Work item:
Word for word, repeat each entry that follows.

---+---

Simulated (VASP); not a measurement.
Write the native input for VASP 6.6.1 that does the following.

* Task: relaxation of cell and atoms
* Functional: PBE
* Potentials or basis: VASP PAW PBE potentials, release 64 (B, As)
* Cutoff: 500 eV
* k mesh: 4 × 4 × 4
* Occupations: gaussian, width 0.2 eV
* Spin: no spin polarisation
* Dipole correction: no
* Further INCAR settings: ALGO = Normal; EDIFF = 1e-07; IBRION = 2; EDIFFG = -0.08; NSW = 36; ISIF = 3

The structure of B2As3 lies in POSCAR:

---+---

Problem solution:
Simulated (VASP); not a measurement.
Write the native input for VASP 6.6.1 that does the following.

* Task: relaxation of cell and atoms
* Functional: PBE
* Potentials or basis: VASP PAW PBE potentials, release 64 (B, As)
* Cutoff: 500 eV
* k mesh: 4 × 4 × 4
* Occupations: gaussian, width 0.2 eV
* Spin: no spin polarisation
* Dipole correction: no
* Further INCAR settings: ALGO = Normal; EDIFF = 1e-07; IBRION = 2; EDIFFG = -0.08; NSW = 36; ISIF = 3

The structure of B2As3 lies in POSCAR:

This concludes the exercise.